=== Section Start ===
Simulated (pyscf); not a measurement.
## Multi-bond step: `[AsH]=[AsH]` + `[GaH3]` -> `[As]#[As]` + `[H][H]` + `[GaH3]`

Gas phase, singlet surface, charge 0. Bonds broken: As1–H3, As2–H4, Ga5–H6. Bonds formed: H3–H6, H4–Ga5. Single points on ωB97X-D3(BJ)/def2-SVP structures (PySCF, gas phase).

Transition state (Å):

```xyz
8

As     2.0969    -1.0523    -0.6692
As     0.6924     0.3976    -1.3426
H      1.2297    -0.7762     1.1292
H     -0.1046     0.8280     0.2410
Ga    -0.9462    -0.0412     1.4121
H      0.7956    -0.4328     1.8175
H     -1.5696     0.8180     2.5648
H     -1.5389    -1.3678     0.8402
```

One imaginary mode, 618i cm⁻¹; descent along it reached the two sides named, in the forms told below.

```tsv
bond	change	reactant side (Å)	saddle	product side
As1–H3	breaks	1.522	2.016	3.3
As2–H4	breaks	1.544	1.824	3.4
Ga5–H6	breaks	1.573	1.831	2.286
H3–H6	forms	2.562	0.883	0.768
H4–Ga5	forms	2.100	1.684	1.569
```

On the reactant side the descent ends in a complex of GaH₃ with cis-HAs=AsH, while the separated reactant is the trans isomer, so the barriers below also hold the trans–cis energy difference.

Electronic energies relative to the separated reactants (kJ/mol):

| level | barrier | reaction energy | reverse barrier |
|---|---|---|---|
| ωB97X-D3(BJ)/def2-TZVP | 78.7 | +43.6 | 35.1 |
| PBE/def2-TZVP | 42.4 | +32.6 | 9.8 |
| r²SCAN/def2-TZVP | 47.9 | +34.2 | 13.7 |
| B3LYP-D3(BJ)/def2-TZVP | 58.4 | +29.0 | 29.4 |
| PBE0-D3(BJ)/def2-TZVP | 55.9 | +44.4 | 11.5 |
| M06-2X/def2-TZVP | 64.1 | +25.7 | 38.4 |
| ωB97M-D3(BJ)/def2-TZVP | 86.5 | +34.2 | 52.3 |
=== Section End ===

▸ **ACTION ITEM**: With the line holding "78.7 | +43.6 | 35.1 |" as the first and the line holding "64.1 | +25.7 | 38.4 |" as the last, please transcribe exactly the lines of the material above in that range and nothing else.

▸ **EXERCISE SOLUTION**:
| ωB97X-D3(BJ)/def2-TZVP | 78.7 | +43.6 | 35.1 |
| PBE/def2-TZVP | 42.4 | +32.6 | 9.8 |
| r²SCAN/def2-TZVP | 47.9 | +34.2 | 13.7 |
| B3LYP-D3(BJ)/def2-TZVP | 58.4 | +29.0 | 29.4 |
| PBE0-D3(BJ)/def2-TZVP | 55.9 | +44.4 | 11.5 |
| M06-2X/def2-TZVP | 64.1 | +25.7 | 38.4 |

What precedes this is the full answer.